Exercise —
Every line from the beginning of the records below up to the one holding "60.9 | 4.08 |" should be quoted exactly; leave out the rest.

Extracted material —
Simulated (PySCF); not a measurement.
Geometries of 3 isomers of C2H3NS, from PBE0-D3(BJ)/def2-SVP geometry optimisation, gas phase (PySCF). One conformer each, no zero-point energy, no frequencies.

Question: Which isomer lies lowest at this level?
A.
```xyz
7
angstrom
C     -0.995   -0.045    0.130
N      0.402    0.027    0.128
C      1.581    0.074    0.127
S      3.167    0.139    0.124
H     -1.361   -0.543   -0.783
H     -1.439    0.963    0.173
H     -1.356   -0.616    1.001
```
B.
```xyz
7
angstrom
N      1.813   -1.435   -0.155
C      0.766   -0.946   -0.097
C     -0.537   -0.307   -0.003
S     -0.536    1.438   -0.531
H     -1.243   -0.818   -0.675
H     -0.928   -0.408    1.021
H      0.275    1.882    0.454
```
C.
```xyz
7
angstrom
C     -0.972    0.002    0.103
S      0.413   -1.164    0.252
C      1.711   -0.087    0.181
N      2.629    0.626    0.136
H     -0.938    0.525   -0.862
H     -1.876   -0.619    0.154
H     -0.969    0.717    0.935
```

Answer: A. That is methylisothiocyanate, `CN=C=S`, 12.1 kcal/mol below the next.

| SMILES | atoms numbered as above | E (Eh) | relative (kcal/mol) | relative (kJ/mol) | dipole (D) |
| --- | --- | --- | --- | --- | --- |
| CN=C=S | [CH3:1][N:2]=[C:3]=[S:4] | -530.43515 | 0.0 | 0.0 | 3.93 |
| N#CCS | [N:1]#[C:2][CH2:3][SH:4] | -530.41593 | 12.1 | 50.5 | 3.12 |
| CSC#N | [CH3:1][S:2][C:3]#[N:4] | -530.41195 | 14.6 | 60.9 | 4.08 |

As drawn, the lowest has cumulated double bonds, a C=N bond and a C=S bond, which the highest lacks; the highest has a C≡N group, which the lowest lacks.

Response box —
Simulated (PySCF); not a measurement.
Geometries of 3 isomers of C2H3NS, from PBE0-D3(BJ)/def2-SVP geometry optimisation, gas phase (PySCF). One conformer each, no zero-point energy, no frequencies.

Question: Which isomer lies lowest at this level?
A.
```xyz
7
angstrom
C     -0.995   -0.045    0.130
N      0.402    0.027    0.128
C      1.581    0.074    0.127
S      3.167    0.139    0.124
H     -1.361   -0.543   -0.783
H     -1.439    0.963    0.173
H     -1.356   -0.616    1.001
```
B.
```xyz
7
angstrom
N      1.813   -1.435   -0.155
C      0.766   -0.946   -0.097
C     -0.537   -0.307   -0.003
S     -0.536    1.438   -0.531
H     -1.243   -0.818   -0.675
H     -0.928   -0.408    1.021
H      0.275    1.882    0.454
```
C.
```xyz
7
angstrom
C     -0.972    0.002    0.103
S      0.413   -1.164    0.252
C      1.711   -0.087    0.181
N      2.629    0.626    0.136
H     -0.938    0.525   -0.862
H     -1.876   -0.619    0.154
H     -0.969    0.717    0.935
```

Answer: A. That is methylisothiocyanate, `CN=C=S`, 12.1 kcal/mol below the next.

| SMILES | atoms numbered as above | E (Eh) | relative (kcal/mol) | relative (kJ/mol) | dipole (D) |
| --- | --- | --- | --- | --- | --- |
| CN=C=S | [CH3:1][N:2]=[C:3]=[S:4] | -530.43515 | 0.0 | 0.0 | 3.93 |
| N#CCS | [N:1]#[C:2][CH2:3][SH:4] | -530.41593 | 12.1 | 50.5 | 3.12 |
| CSC#N | [CH3:1][S:2][C:3]#[N:4] | -530.41195 | 14.6 | 60.9 | 4.08 |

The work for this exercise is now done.